Provided material -
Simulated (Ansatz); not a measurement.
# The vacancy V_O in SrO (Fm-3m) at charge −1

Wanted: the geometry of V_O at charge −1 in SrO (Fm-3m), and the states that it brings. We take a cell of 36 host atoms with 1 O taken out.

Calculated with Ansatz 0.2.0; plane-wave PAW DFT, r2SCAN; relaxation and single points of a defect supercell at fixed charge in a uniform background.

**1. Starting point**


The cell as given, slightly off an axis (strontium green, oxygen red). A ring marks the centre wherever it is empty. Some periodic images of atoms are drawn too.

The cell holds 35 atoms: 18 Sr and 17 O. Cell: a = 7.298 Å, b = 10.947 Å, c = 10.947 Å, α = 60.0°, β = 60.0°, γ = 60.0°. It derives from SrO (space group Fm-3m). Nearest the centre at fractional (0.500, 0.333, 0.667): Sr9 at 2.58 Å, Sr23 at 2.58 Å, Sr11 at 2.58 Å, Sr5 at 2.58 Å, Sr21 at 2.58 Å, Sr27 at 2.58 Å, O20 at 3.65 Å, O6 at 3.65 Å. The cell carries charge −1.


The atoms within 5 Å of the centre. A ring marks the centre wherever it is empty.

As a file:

Requirement -
So that no detail is lost, give every line of the data again exactly.

Result -
Simulated (Ansatz); not a measurement.
# The vacancy V_O in SrO (Fm-3m) at charge −1

Wanted: the geometry of V_O at charge −1 in SrO (Fm-3m), and the states that it brings. We take a cell of 36 host atoms with 1 O taken out.

Calculated with Ansatz 0.2.0; plane-wave PAW DFT, r2SCAN; relaxation and single points of a defect supercell at fixed charge in a uniform background.

**1. Starting point**


The cell as given, slightly off an axis (strontium green, oxygen red). A ring marks the centre wherever it is empty. Some periodic images of atoms are drawn too.

The cell holds 35 atoms: 18 Sr and 17 O. Cell: a = 7.298 Å, b = 10.947 Å, c = 10.947 Å, α = 60.0°, β = 60.0°, γ = 60.0°. It derives from SrO (space group Fm-3m). Nearest the centre at fractional (0.500, 0.333, 0.667): Sr9 at 2.58 Å, Sr23 at 2.58 Å, Sr11 at 2.58 Å, Sr5 at 2.58 Å, Sr21 at 2.58 Å, Sr27 at 2.58 Å, O20 at 3.65 Å, O6 at 3.65 Å. The cell carries charge −1.


The atoms within 5 Å of the centre. A ring marks the centre wherever it is empty.

As a file:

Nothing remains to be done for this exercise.